TASK ITEM
Please restate, exactly as written, the lines running from the beginning of the material through the line that has "Aim: the energies" in it.

Segment Start: SUPPLIED DATA

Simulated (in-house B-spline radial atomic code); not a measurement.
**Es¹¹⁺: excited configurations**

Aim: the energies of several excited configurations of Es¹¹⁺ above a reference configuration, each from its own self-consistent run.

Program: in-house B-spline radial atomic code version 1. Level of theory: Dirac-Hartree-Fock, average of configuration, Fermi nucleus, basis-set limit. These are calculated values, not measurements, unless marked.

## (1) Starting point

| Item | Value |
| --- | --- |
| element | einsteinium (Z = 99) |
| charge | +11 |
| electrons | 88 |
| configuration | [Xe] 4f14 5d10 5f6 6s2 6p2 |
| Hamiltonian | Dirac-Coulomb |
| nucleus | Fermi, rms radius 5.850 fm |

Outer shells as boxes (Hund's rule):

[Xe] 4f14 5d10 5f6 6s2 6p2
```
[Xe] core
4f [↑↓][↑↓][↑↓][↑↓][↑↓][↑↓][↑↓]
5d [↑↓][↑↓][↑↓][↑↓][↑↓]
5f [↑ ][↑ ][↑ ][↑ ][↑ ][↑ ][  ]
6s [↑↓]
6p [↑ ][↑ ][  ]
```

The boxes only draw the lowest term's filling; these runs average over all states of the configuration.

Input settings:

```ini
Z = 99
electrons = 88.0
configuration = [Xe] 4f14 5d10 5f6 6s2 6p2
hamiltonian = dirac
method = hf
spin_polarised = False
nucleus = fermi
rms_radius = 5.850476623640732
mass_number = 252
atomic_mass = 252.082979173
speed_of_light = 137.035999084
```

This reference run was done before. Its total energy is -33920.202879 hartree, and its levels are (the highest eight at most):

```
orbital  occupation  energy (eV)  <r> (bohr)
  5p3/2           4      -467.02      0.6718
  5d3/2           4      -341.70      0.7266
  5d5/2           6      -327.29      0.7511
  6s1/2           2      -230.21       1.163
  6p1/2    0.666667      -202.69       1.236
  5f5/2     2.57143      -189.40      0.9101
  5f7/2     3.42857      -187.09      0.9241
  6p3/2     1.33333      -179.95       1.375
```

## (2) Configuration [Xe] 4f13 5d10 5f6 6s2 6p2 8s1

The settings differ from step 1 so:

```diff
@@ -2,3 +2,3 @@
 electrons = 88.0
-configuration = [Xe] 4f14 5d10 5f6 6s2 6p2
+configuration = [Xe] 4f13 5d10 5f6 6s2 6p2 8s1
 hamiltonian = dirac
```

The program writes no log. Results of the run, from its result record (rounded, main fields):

Segment End: SUPPLIED DATA

EXERCISE RESULT
Simulated (in-house B-spline radial atomic code); not a measurement.
**Es¹¹⁺: excited configurations**

Aim: the energies of several excited configurations of Es¹¹⁺ above a reference configuration, each from its own self-consistent run.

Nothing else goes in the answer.